____ DATASET RECORDS
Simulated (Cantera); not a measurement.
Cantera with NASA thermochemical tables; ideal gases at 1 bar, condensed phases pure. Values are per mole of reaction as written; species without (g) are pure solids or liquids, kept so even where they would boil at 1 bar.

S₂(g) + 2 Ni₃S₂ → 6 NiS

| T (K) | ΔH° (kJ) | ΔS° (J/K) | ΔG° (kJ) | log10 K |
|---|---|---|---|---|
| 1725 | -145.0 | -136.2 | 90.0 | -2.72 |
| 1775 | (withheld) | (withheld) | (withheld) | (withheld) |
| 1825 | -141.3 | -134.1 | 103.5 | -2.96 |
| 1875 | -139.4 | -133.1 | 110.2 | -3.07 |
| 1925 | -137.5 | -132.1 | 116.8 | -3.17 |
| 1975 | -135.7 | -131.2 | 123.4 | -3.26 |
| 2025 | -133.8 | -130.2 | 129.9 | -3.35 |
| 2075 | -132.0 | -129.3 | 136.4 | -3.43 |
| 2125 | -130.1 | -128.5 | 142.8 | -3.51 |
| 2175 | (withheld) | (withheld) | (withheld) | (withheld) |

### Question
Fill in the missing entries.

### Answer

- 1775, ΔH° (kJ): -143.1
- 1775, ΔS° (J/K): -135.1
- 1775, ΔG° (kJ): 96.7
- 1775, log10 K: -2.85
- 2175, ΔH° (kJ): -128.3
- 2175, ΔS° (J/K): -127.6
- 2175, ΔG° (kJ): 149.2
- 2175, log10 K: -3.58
________

> _ASSIGNMENT_
Starting with the line with "- 1775, ΔG° (kJ): 96.7" above and going on through the line with "- 2175, ΔG° (kJ): 149.2", transcribe every line exactly, both ends included, and add nothing.

> _EXERCISE OUTPUT_
- 1775, ΔG° (kJ): 96.7
- 1775, log10 K: -2.85
- 2175, ΔH° (kJ): -128.3
- 2175, ΔS° (J/K): -127.6
- 2175, ΔG° (kJ): 149.2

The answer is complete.